▶ _Assignment_: Keeping every word the same, return the listing from its first line until the line holding "Ansatz 0.2.0 |" has been returned as well.

▶ _Given information_:
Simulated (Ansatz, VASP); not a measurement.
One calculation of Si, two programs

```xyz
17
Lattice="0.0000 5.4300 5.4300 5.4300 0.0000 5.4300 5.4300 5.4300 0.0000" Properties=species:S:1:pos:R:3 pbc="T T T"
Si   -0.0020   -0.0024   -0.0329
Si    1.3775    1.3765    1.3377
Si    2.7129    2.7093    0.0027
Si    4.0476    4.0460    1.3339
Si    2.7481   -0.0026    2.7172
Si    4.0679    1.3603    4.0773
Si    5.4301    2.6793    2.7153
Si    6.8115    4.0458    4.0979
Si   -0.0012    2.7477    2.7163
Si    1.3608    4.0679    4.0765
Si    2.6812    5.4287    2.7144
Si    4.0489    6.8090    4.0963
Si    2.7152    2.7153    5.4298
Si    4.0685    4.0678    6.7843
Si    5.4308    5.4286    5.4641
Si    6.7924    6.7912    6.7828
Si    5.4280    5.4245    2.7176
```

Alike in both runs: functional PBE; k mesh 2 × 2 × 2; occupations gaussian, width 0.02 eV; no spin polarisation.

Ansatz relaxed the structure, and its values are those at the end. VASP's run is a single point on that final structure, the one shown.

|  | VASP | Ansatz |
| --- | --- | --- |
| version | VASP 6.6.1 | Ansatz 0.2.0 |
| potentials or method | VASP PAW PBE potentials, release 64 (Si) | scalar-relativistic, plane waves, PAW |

▶ _Task output_:
Simulated (Ansatz, VASP); not a measurement.
One calculation of Si, two programs

```xyz
17
Lattice="0.0000 5.4300 5.4300 5.4300 0.0000 5.4300 5.4300 5.4300 0.0000" Properties=species:S:1:pos:R:3 pbc="T T T"
Si   -0.0020   -0.0024   -0.0329
Si    1.3775    1.3765    1.3377
Si    2.7129    2.7093    0.0027
Si    4.0476    4.0460    1.3339
Si    2.7481   -0.0026    2.7172
Si    4.0679    1.3603    4.0773
Si    5.4301    2.6793    2.7153
Si    6.8115    4.0458    4.0979
Si   -0.0012    2.7477    2.7163
Si    1.3608    4.0679    4.0765
Si    2.6812    5.4287    2.7144
Si    4.0489    6.8090    4.0963
Si    2.7152    2.7153    5.4298
Si    4.0685    4.0678    6.7843
Si    5.4308    5.4286    5.4641
Si    6.7924    6.7912    6.7828
Si    5.4280    5.4245    2.7176
```

Alike in both runs: functional PBE; k mesh 2 × 2 × 2; occupations gaussian, width 0.02 eV; no spin polarisation.

Ansatz relaxed the structure, and its values are those at the end. VASP's run is a single point on that final structure, the one shown.

|  | VASP | Ansatz |
| --- | --- | --- |
| version | VASP 6.6.1 | Ansatz 0.2.0 |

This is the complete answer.